## EXERCISE
Exact copies of all the entries are required.

=======
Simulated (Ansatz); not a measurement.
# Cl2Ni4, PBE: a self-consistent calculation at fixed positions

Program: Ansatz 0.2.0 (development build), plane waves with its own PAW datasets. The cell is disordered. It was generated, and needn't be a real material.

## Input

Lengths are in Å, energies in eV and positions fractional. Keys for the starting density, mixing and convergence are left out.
=======

## ANSWER SECTION
Simulated (Ansatz); not a measurement.
# Cl2Ni4, PBE: a self-consistent calculation at fixed positions

Program: Ansatz 0.2.0 (development build), plane waves with its own PAW datasets. The cell is disordered. It was generated, and needn't be a real material.

## Input

Lengths are in Å, energies in eV and positions fractional. Keys for the starting density, mixing and convergence are left out.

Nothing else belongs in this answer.